§ ASSIGNMENT
Set down exactly the lines below, starting at the one that contains "The job: settings" and ending at the one that contains "Level: MP2/def2-TZVPD interaction", with both of those lines included and nothing else.

Segment Open
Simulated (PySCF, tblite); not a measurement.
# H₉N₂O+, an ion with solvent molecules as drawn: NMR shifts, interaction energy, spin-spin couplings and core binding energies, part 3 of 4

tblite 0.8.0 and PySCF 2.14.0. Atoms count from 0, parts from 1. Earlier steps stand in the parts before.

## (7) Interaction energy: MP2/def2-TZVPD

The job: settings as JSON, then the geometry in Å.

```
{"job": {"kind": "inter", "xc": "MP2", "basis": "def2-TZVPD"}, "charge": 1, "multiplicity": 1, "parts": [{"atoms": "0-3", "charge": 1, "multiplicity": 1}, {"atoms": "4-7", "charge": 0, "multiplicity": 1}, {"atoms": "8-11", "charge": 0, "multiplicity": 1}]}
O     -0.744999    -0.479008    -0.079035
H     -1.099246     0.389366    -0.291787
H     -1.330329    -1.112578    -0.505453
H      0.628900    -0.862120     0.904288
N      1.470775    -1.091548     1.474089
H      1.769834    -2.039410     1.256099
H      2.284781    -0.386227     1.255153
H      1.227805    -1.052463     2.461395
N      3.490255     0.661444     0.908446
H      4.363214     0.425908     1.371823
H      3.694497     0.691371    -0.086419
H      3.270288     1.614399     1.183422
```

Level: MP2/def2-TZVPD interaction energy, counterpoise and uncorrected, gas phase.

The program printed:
Segment Closed

§ WRITTEN RESPONSE
The job: settings as JSON, then the geometry in Å.

```
{"job": {"kind": "inter", "xc": "MP2", "basis": "def2-TZVPD"}, "charge": 1, "multiplicity": 1, "parts": [{"atoms": "0-3", "charge": 1, "multiplicity": 1}, {"atoms": "4-7", "charge": 0, "multiplicity": 1}, {"atoms": "8-11", "charge": 0, "multiplicity": 1}]}
O     -0.744999    -0.479008    -0.079035
H     -1.099246     0.389366    -0.291787
H     -1.330329    -1.112578    -0.505453
H      0.628900    -0.862120     0.904288
N      1.470775    -1.091548     1.474089
H      1.769834    -2.039410     1.256099
H      2.284781    -0.386227     1.255153
H      1.227805    -1.052463     2.461395
N      3.490255     0.661444     0.908446
H      4.363214     0.425908     1.371823
H      3.694497     0.691371    -0.086419
H      3.270288     1.614399     1.183422
```

Level: MP2/def2-TZVPD interaction energy, counterpoise and uncorrected, gas phase.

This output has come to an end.